RECORD EXCERPTS
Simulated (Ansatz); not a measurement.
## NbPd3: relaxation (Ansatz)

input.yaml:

REQUIREMENT
Reproduce the records above in full, without altering a single character.

YOUR SOLUTION
Simulated (Ansatz); not a measurement.
## NbPd3: relaxation (Ansatz)

input.yaml:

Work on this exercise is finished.